### Activity:
Lines from the start of the data through the line containing "- Total spin" must be given again exactly. Leave the others out.

### Extracted entries:
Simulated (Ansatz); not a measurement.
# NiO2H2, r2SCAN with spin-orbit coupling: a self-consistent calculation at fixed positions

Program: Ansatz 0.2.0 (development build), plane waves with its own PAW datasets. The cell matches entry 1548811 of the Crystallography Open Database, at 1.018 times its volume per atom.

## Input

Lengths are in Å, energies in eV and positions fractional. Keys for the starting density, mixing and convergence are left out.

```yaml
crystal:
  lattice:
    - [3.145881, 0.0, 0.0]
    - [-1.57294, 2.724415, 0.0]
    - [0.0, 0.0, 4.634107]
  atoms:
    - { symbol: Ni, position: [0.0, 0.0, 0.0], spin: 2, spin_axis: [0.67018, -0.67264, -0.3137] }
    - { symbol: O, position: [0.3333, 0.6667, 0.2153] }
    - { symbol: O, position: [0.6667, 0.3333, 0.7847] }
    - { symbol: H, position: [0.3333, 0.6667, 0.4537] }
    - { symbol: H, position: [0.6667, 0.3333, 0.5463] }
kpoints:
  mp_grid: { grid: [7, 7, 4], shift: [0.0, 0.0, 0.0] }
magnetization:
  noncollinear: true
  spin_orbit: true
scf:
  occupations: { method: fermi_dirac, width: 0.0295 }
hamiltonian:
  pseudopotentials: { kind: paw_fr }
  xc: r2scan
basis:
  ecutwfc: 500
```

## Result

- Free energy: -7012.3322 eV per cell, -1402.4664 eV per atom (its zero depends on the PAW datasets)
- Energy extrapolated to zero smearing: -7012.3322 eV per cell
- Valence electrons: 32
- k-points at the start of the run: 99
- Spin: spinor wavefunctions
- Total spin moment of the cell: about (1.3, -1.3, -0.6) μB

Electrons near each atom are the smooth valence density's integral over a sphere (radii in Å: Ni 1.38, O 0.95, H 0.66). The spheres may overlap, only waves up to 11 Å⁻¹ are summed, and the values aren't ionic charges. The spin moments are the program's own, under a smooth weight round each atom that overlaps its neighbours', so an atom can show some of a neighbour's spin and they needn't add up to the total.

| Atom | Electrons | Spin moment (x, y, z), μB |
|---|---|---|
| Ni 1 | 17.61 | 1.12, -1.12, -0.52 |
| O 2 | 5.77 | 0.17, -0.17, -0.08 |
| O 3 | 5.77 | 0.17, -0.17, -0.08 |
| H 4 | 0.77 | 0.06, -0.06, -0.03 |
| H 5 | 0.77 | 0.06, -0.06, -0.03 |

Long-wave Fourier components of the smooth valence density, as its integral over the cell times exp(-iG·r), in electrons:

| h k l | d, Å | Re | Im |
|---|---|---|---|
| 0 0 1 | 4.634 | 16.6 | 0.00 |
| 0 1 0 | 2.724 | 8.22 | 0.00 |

### Exercise answer:
Simulated (Ansatz); not a measurement.
# NiO2H2, r2SCAN with spin-orbit coupling: a self-consistent calculation at fixed positions

Program: Ansatz 0.2.0 (development build), plane waves with its own PAW datasets. The cell matches entry 1548811 of the Crystallography Open Database, at 1.018 times its volume per atom.

## Input

Lengths are in Å, energies in eV and positions fractional. Keys for the starting density, mixing and convergence are left out.

```yaml
crystal:
  lattice:
    - [3.145881, 0.0, 0.0]
    - [-1.57294, 2.724415, 0.0]
    - [0.0, 0.0, 4.634107]
  atoms:
    - { symbol: Ni, position: [0.0, 0.0, 0.0], spin: 2, spin_axis: [0.67018, -0.67264, -0.3137] }
    - { symbol: O, position: [0.3333, 0.6667, 0.2153] }
    - { symbol: O, position: [0.6667, 0.3333, 0.7847] }
    - { symbol: H, position: [0.3333, 0.6667, 0.4537] }
    - { symbol: H, position: [0.6667, 0.3333, 0.5463] }
kpoints:
  mp_grid: { grid: [7, 7, 4], shift: [0.0, 0.0, 0.0] }
magnetization:
  noncollinear: true
  spin_orbit: true
scf:
  occupations: { method: fermi_dirac, width: 0.0295 }
hamiltonian:
  pseudopotentials: { kind: paw_fr }
  xc: r2scan
basis:
  ecutwfc: 500
```

## Result

- Free energy: -7012.3322 eV per cell, -1402.4664 eV per atom (its zero depends on the PAW datasets)
- Energy extrapolated to zero smearing: -7012.3322 eV per cell
- Valence electrons: 32
- k-points at the start of the run: 99
- Spin: spinor wavefunctions
- Total spin moment of the cell: about (1.3, -1.3, -0.6) μB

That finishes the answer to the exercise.